=== Section Start ===

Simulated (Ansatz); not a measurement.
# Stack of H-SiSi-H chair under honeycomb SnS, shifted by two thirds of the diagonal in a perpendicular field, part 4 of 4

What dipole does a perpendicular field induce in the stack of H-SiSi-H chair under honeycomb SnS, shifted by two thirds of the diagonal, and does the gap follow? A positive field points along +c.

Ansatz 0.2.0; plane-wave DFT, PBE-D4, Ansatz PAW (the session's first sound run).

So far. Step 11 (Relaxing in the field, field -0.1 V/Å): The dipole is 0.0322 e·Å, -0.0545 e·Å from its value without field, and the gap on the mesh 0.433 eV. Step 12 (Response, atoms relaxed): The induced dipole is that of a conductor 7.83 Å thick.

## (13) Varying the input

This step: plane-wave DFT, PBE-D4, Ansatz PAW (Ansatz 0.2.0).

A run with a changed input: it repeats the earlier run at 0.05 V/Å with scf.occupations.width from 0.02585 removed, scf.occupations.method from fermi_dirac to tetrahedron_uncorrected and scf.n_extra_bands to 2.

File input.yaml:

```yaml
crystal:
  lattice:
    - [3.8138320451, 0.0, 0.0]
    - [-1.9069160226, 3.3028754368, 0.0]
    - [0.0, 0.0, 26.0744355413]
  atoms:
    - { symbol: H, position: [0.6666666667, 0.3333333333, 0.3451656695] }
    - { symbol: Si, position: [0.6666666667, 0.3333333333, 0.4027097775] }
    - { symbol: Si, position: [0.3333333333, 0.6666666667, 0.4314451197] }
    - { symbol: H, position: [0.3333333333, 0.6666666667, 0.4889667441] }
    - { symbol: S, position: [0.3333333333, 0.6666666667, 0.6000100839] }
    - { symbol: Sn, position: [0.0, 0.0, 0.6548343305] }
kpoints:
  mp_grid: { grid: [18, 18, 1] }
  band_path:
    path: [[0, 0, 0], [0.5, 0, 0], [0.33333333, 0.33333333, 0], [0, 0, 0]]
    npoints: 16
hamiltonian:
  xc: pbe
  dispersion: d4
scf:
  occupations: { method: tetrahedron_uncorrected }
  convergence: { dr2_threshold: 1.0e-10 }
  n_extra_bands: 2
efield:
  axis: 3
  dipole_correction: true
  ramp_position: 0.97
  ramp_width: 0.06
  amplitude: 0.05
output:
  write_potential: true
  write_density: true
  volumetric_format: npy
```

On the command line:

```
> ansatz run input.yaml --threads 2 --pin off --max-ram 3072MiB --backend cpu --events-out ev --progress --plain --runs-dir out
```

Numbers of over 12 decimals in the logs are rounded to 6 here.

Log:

=== Section End ===

**Required action**
Beginning at the line with "So far. Step" and ending at the line with "## (13) Varying the input", reproduce each line of the data above exactly, and add no other lines.

**Task result**
So far. Step 11 (Relaxing in the field, field -0.1 V/Å): The dipole is 0.0322 e·Å, -0.0545 e·Å from its value without field, and the gap on the mesh 0.433 eV. Step 12 (Response, atoms relaxed): The induced dipole is that of a conductor 7.83 Å thick.

## (13) Varying the input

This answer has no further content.